> _Brief_
Exactly the lines from the beginning of the material to the line with "It belongs to" are to be repeated, both ends included.

> _Provided data_
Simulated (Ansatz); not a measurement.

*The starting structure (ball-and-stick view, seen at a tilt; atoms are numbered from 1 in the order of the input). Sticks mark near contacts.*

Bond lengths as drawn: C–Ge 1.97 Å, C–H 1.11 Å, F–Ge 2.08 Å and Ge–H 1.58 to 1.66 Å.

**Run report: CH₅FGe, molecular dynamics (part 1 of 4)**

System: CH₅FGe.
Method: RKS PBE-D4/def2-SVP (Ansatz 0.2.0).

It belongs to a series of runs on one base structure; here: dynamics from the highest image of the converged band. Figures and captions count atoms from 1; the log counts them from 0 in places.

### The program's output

> _Worked solution_
Simulated (Ansatz); not a measurement.

*The starting structure (ball-and-stick view, seen at a tilt; atoms are numbered from 1 in the order of the input). Sticks mark near contacts.*

Bond lengths as drawn: C–Ge 1.97 Å, C–H 1.11 Å, F–Ge 2.08 Å and Ge–H 1.58 to 1.66 Å.

**Run report: CH₅FGe, molecular dynamics (part 1 of 4)**

System: CH₅FGe.
Method: RKS PBE-D4/def2-SVP (Ansatz 0.2.0).

It belongs to a series of runs on one base structure; here: dynamics from the highest image of the converged band. Figures and captions count atoms from 1; the log counts them from 0 in places.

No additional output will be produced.